Work request: Extract the first line through the line containing "The cell holds" from the listing below, exactly as written.

Extracted records:
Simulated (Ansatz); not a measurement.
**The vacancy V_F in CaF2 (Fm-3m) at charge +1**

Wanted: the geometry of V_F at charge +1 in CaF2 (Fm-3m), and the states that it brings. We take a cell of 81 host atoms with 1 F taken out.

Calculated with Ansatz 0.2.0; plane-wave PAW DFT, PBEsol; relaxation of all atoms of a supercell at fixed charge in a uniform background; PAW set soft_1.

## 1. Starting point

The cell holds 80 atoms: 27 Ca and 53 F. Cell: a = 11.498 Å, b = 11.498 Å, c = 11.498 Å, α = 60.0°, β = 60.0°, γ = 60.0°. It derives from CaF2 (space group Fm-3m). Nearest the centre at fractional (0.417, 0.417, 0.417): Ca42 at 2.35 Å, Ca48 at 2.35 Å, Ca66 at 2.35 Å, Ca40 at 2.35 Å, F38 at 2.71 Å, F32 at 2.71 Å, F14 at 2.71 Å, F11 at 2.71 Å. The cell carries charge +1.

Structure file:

Exercise output:
Simulated (Ansatz); not a measurement.
**The vacancy V_F in CaF2 (Fm-3m) at charge +1**

Wanted: the geometry of V_F at charge +1 in CaF2 (Fm-3m), and the states that it brings. We take a cell of 81 host atoms with 1 F taken out.

Calculated with Ansatz 0.2.0; plane-wave PAW DFT, PBEsol; relaxation of all atoms of a supercell at fixed charge in a uniform background; PAW set soft_1.

## 1. Starting point

The cell holds 80 atoms: 27 Ca and 53 F. Cell: a = 11.498 Å, b = 11.498 Å, c = 11.498 Å, α = 60.0°, β = 60.0°, γ = 60.0°. It derives from CaF2 (space group Fm-3m). Nearest the centre at fractional (0.417, 0.417, 0.417): Ca42 at 2.35 Å, Ca48 at 2.35 Å, Ca66 at 2.35 Å, Ca40 at 2.35 Å, F38 at 2.71 Å, F32 at 2.71 Å, F14 at 2.71 Å, F11 at 2.71 Å. The cell carries charge +1.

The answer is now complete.